◆ Task item
Transcribe each entry. Change nothing.

◆ Data listing
++++++++++

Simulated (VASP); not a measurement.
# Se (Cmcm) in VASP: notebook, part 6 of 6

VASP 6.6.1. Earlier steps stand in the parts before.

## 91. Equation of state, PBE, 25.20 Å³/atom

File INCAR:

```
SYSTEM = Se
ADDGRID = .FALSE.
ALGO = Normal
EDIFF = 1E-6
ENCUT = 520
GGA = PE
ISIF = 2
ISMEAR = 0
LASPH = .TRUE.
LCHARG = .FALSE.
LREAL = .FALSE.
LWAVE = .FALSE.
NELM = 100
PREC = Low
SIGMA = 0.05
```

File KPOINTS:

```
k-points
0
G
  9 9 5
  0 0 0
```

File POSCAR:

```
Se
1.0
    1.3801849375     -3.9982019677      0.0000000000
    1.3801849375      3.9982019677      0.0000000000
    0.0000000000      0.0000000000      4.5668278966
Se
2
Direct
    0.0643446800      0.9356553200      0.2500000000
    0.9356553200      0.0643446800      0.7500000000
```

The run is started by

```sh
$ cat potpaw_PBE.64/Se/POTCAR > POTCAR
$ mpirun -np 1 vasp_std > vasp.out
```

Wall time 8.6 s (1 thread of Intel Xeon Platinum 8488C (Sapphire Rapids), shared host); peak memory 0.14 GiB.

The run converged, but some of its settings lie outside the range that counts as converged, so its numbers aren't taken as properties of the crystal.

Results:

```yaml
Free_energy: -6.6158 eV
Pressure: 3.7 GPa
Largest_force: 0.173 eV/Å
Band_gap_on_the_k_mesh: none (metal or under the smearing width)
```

++++++++++

◆ Answer area
Simulated (VASP); not a measurement.
# Se (Cmcm) in VASP: notebook, part 6 of 6

VASP 6.6.1. Earlier steps stand in the parts before.

## 91. Equation of state, PBE, 25.20 Å³/atom

File INCAR:

```
SYSTEM = Se
ADDGRID = .FALSE.
ALGO = Normal
EDIFF = 1E-6
ENCUT = 520
GGA = PE
ISIF = 2
ISMEAR = 0
LASPH = .TRUE.
LCHARG = .FALSE.
LREAL = .FALSE.
LWAVE = .FALSE.
NELM = 100
PREC = Low
SIGMA = 0.05
```

File KPOINTS:

```
k-points
0
G
  9 9 5
  0 0 0
```

File POSCAR:

```
Se
1.0
    1.3801849375     -3.9982019677      0.0000000000
    1.3801849375      3.9982019677      0.0000000000
    0.0000000000      0.0000000000      4.5668278966
Se
2
Direct
    0.0643446800      0.9356553200      0.2500000000
    0.9356553200      0.0643446800      0.7500000000
```

The run is started by

```sh
$ cat potpaw_PBE.64/Se/POTCAR > POTCAR
$ mpirun -np 1 vasp_std > vasp.out
```

Wall time 8.6 s (1 thread of Intel Xeon Platinum 8488C (Sapphire Rapids), shared host); peak memory 0.14 GiB.

The run converged, but some of its settings lie outside the range that counts as converged, so its numbers aren't taken as properties of the crystal.

Results:

```yaml
Free_energy: -6.6158 eV
Pressure: 3.7 GPa
Largest_force: 0.173 eV/Å
Band_gap_on_the_k_mesh: none (metal or under the smearing width)
```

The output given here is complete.